#### [WORK ITEM]
What are the lines of the listing below, word for word, from the first down to the one that contains "Changes are worked"?

##### RECORDS PROVIDED

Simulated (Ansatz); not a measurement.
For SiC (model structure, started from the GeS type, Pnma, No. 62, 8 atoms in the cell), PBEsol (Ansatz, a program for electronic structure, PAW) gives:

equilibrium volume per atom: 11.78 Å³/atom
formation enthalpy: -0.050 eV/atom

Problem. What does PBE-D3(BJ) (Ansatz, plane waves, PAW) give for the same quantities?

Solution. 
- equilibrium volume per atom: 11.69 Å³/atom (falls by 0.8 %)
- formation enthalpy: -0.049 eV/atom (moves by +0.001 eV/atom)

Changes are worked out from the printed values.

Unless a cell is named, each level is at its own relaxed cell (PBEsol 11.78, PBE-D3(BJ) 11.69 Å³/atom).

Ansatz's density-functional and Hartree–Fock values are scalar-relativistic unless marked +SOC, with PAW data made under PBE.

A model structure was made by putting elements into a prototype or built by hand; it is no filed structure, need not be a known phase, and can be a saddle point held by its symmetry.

##########

#### [RESPONSE AREA]
Simulated (Ansatz); not a measurement.
For SiC (model structure, started from the GeS type, Pnma, No. 62, 8 atoms in the cell), PBEsol (Ansatz, a program for electronic structure, PAW) gives:

equilibrium volume per atom: 11.78 Å³/atom
formation enthalpy: -0.050 eV/atom

Problem. What does PBE-D3(BJ) (Ansatz, plane waves, PAW) give for the same quantities?

Solution. 
- equilibrium volume per atom: 11.69 Å³/atom (falls by 0.8 %)
- formation enthalpy: -0.049 eV/atom (moves by +0.001 eV/atom)

Changes are worked out from the printed values.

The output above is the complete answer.